Return the opening lines of the material, word for word. End with the line that contains "Sylvite -2.89; Gibbsite".

BEGIN Stored data

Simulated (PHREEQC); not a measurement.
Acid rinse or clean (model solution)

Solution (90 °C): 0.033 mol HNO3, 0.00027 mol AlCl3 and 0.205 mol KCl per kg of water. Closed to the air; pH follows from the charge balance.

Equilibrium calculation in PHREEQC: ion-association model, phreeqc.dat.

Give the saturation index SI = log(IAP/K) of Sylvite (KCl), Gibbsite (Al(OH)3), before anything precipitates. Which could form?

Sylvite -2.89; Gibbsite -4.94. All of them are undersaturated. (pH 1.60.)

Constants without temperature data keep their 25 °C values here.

END Stored data

Written solution:
Simulated (PHREEQC); not a measurement.
Acid rinse or clean (model solution)

Solution (90 °C): 0.033 mol HNO3, 0.00027 mol AlCl3 and 0.205 mol KCl per kg of water. Closed to the air; pH follows from the charge balance.

Equilibrium calculation in PHREEQC: ion-association model, phreeqc.dat.

Give the saturation index SI = log(IAP/K) of Sylvite (KCl), Gibbsite (Al(OH)3), before anything precipitates. Which could form?

Sylvite -2.89; Gibbsite -4.94. All of them are undersaturated. (pH 1.60.)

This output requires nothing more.